*** Begin section ***

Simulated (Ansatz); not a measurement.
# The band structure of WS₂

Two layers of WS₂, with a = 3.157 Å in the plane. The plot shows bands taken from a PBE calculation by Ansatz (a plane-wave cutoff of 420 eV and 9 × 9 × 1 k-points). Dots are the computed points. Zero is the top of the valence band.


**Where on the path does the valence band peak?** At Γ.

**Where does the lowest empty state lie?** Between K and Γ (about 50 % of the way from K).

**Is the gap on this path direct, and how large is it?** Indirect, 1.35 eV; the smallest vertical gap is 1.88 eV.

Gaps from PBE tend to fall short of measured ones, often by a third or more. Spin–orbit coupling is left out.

*** End section ***

Requirement - Between the first line of the entries above and the line with "way from K).", both included, copy every line exactly and nothing outside that range.

Exercise solution -
Simulated (Ansatz); not a measurement.
# The band structure of WS₂

Two layers of WS₂, with a = 3.157 Å in the plane. The plot shows bands taken from a PBE calculation by Ansatz (a plane-wave cutoff of 420 eV and 9 × 9 × 1 k-points). Dots are the computed points. Zero is the top of the valence band.


**Where on the path does the valence band peak?** At Γ.

**Where does the lowest empty state lie?** Between K and Γ (about 50 % of the way from K).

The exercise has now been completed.